STUDY MATERIAL:
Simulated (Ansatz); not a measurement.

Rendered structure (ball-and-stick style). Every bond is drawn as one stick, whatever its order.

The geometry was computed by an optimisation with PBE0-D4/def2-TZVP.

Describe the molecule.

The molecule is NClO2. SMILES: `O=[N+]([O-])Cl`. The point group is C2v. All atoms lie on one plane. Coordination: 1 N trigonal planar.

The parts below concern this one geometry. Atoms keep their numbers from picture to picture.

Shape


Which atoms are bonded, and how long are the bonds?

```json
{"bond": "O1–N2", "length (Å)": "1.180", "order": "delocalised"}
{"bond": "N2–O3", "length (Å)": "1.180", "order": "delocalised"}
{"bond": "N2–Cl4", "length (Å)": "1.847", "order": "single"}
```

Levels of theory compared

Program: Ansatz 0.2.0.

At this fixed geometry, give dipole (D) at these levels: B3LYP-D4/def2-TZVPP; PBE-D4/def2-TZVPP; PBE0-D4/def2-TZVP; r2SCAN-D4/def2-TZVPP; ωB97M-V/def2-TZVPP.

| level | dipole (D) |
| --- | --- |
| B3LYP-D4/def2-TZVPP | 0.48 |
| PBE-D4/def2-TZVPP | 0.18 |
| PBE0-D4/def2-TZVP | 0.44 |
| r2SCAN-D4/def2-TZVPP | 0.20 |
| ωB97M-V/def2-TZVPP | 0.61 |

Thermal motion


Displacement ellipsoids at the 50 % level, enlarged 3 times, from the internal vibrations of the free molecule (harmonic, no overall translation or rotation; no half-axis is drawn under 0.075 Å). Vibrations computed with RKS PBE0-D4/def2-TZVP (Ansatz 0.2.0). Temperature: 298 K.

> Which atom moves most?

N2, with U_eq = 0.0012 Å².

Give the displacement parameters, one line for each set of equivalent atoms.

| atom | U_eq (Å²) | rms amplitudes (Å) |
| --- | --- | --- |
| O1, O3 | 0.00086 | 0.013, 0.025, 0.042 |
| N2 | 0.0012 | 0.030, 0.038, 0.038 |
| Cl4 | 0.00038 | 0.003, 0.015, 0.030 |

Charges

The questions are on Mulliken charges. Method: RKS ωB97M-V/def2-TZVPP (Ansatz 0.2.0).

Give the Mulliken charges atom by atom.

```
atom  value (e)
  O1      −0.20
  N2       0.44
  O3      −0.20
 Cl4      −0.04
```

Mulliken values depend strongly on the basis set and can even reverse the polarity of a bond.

TASK ITEM:
Retype only the lines running from the top of the listing to the line that holds "Give the displacement", both ends included.

ANSWER SPACE:
Simulated (Ansatz); not a measurement.

Rendered structure (ball-and-stick style). Every bond is drawn as one stick, whatever its order.

The geometry was computed by an optimisation with PBE0-D4/def2-TZVP.

Describe the molecule.

The molecule is NClO2. SMILES: `O=[N+]([O-])Cl`. The point group is C2v. All atoms lie on one plane. Coordination: 1 N trigonal planar.

The parts below concern this one geometry. Atoms keep their numbers from picture to picture.

Shape


Which atoms are bonded, and how long are the bonds?

```json
{"bond": "O1–N2", "length (Å)": "1.180", "order": "delocalised"}
{"bond": "N2–O3", "length (Å)": "1.180", "order": "delocalised"}
{"bond": "N2–Cl4", "length (Å)": "1.847", "order": "single"}
```

Levels of theory compared

Program: Ansatz 0.2.0.

At this fixed geometry, give dipole (D) at these levels: B3LYP-D4/def2-TZVPP; PBE-D4/def2-TZVPP; PBE0-D4/def2-TZVP; r2SCAN-D4/def2-TZVPP; ωB97M-V/def2-TZVPP.

| level | dipole (D) |
| --- | --- |
| B3LYP-D4/def2-TZVPP | 0.48 |
| PBE-D4/def2-TZVPP | 0.18 |
| PBE0-D4/def2-TZVP | 0.44 |
| r2SCAN-D4/def2-TZVPP | 0.20 |
| ωB97M-V/def2-TZVPP | 0.61 |

Thermal motion


Displacement ellipsoids at the 50 % level, enlarged 3 times, from the internal vibrations of the free molecule (harmonic, no overall translation or rotation; no half-axis is drawn under 0.075 Å). Vibrations computed with RKS PBE0-D4/def2-TZVP (Ansatz 0.2.0). Temperature: 298 K.

> Which atom moves most?

N2, with U_eq = 0.0012 Å².

Give the displacement parameters, one line for each set of equivalent atoms.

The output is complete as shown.